■ Assigned task: Up to and including the line that contains "The runs below", reproduce every line exactly, beginning with the first line below.

■ Record excerpts:
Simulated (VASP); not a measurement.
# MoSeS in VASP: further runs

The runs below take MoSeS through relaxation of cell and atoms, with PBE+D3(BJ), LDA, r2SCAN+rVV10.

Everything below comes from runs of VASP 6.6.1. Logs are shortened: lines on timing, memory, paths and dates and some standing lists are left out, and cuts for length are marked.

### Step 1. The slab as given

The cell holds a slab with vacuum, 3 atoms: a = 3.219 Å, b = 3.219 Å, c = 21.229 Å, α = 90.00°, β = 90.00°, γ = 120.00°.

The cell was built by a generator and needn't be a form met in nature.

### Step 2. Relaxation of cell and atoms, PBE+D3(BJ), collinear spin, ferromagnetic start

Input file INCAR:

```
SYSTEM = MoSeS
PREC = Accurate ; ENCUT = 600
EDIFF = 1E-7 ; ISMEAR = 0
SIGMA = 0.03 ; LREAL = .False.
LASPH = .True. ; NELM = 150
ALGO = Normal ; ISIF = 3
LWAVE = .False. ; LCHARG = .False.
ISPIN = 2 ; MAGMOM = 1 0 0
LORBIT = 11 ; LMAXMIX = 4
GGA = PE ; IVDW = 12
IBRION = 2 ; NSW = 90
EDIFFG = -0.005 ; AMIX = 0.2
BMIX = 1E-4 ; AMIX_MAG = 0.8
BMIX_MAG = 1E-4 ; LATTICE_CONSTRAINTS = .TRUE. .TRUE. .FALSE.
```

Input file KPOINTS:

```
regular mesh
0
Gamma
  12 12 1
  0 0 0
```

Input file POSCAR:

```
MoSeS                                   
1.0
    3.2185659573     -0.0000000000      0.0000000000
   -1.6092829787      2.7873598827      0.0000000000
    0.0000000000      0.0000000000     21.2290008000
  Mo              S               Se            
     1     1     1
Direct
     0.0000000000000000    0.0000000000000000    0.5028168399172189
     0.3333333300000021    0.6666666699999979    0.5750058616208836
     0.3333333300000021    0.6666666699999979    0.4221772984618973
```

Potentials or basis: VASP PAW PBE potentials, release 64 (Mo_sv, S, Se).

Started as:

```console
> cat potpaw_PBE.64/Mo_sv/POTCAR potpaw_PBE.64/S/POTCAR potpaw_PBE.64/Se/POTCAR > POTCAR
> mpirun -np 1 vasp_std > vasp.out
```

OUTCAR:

■ Problem solution:
Simulated (VASP); not a measurement.
# MoSeS in VASP: further runs

The runs below take MoSeS through relaxation of cell and atoms, with PBE+D3(BJ), LDA, r2SCAN+rVV10.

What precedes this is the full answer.